◆ Data extract ◆
━━━━━━━━━━━━━━━━

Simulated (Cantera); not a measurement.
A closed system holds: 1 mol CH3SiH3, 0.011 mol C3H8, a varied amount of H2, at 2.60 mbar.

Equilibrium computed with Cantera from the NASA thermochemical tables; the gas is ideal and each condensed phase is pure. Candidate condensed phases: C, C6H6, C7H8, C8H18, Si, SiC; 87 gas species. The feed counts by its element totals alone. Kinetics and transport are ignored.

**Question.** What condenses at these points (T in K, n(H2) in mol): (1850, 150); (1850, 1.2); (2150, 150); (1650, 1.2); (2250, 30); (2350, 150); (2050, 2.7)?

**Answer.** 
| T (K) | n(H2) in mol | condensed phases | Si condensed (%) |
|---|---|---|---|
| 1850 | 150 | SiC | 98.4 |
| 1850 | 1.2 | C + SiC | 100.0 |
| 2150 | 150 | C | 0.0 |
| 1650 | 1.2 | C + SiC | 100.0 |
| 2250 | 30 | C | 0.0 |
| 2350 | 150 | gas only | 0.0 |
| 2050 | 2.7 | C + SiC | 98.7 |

━━━━━━━━━━━━━━━━

◆ Work task ◆
Please copy only the lines between the first line of the entries and the line with "only | 0.0 |", keeping those two end lines as well, exactly as written.

◆ Reply ◆
Simulated (Cantera); not a measurement.
A closed system holds: 1 mol CH3SiH3, 0.011 mol C3H8, a varied amount of H2, at 2.60 mbar.

Equilibrium computed with Cantera from the NASA thermochemical tables; the gas is ideal and each condensed phase is pure. Candidate condensed phases: C, C6H6, C7H8, C8H18, Si, SiC; 87 gas species. The feed counts by its element totals alone. Kinetics and transport are ignored.

**Question.** What condenses at these points (T in K, n(H2) in mol): (1850, 150); (1850, 1.2); (2150, 150); (1650, 1.2); (2250, 30); (2350, 150); (2050, 2.7)?

**Answer.** 
| T (K) | n(H2) in mol | condensed phases | Si condensed (%) |
|---|---|---|---|
| 1850 | 150 | SiC | 98.4 |
| 1850 | 1.2 | C + SiC | 100.0 |
| 2150 | 150 | C | 0.0 |
| 1650 | 1.2 | C + SiC | 100.0 |
| 2250 | 30 | C | 0.0 |
| 2350 | 150 | gas only | 0.0 |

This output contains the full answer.